### Activity
The records below are to be retyped in full, without any alteration.

##############################

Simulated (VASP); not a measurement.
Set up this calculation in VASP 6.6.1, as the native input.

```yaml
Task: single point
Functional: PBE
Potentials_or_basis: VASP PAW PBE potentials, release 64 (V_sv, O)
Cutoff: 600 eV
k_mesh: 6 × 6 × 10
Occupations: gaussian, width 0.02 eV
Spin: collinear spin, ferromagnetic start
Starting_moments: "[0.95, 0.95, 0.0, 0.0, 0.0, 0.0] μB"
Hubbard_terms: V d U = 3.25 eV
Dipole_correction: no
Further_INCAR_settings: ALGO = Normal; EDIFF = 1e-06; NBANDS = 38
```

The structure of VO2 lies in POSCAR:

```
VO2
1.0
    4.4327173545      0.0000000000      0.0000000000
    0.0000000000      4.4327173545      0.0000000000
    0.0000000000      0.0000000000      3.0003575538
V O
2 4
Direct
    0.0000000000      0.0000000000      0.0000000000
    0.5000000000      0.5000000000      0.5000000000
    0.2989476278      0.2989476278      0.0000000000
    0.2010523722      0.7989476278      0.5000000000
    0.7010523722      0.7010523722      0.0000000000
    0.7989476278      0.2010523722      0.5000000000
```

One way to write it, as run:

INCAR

##############################

### Written response
Simulated (VASP); not a measurement.
Set up this calculation in VASP 6.6.1, as the native input.

```yaml
Task: single point
Functional: PBE
Potentials_or_basis: VASP PAW PBE potentials, release 64 (V_sv, O)
Cutoff: 600 eV
k_mesh: 6 × 6 × 10
Occupations: gaussian, width 0.02 eV
Spin: collinear spin, ferromagnetic start
Starting_moments: "[0.95, 0.95, 0.0, 0.0, 0.0, 0.0] μB"
Hubbard_terms: V d U = 3.25 eV
Dipole_correction: no
Further_INCAR_settings: ALGO = Normal; EDIFF = 1e-06; NBANDS = 38
```

The structure of VO2 lies in POSCAR:

```
VO2
1.0
    4.4327173545      0.0000000000      0.0000000000
    0.0000000000      4.4327173545      0.0000000000
    0.0000000000      0.0000000000      3.0003575538
V O
2 4
Direct
    0.0000000000      0.0000000000      0.0000000000
    0.5000000000      0.5000000000      0.5000000000
    0.2989476278      0.2989476278      0.0000000000
    0.2010523722      0.7989476278      0.5000000000
    0.7010523722      0.7010523722      0.0000000000
    0.7989476278      0.2010523722      0.5000000000
```

One way to write it, as run:

INCAR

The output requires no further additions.